○ ○ ○ ○ ○ ○ ○

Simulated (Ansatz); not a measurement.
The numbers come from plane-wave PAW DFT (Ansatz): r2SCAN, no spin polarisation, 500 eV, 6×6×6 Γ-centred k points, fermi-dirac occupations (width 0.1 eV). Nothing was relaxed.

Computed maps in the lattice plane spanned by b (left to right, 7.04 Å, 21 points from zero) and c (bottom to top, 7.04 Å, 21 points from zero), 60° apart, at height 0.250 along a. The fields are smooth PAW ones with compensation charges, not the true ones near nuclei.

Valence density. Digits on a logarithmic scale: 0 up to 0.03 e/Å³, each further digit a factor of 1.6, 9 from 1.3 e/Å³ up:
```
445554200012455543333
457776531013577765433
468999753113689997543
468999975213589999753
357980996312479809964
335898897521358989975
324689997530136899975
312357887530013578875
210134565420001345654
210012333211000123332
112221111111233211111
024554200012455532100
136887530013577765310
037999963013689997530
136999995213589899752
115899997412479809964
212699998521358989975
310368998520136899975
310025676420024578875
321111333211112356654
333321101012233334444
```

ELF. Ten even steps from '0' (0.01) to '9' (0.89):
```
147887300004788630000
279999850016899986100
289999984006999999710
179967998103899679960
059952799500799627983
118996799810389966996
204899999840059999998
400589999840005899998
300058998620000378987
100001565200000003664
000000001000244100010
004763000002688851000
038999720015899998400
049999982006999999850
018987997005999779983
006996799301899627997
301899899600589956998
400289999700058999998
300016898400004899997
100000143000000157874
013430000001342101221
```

○ ○ ○ ○ ○ ○ ○

WORK ITEM ▸
Nothing in the records above may differ in your copy; retype them in full.

RESPONSE AREA ▸
Simulated (Ansatz); not a measurement.
The numbers come from plane-wave PAW DFT (Ansatz): r2SCAN, no spin polarisation, 500 eV, 6×6×6 Γ-centred k points, fermi-dirac occupations (width 0.1 eV). Nothing was relaxed.

Computed maps in the lattice plane spanned by b (left to right, 7.04 Å, 21 points from zero) and c (bottom to top, 7.04 Å, 21 points from zero), 60° apart, at height 0.250 along a. The fields are smooth PAW ones with compensation charges, not the true ones near nuclei.

Valence density. Digits on a logarithmic scale: 0 up to 0.03 e/Å³, each further digit a factor of 1.6, 9 from 1.3 e/Å³ up:
```
445554200012455543333
457776531013577765433
468999753113689997543
468999975213589999753
357980996312479809964
335898897521358989975
324689997530136899975
312357887530013578875
210134565420001345654
210012333211000123332
112221111111233211111
024554200012455532100
136887530013577765310
037999963013689997530
136999995213589899752
115899997412479809964
212699998521358989975
310368998520136899975
310025676420024578875
321111333211112356654
333321101012233334444
```

ELF. Ten even steps from '0' (0.01) to '9' (0.89):
```
147887300004788630000
279999850016899986100
289999984006999999710
179967998103899679960
059952799500799627983
118996799810389966996
204899999840059999998
400589999840005899998
300058998620000378987
100001565200000003664
000000001000244100010
004763000002688851000
038999720015899998400
049999982006999999850
018987997005999779983
006996799301899627997
301899899600589956998
400289999700058999998
300016898400004899997
100000143000000157874
013430000001342101221
```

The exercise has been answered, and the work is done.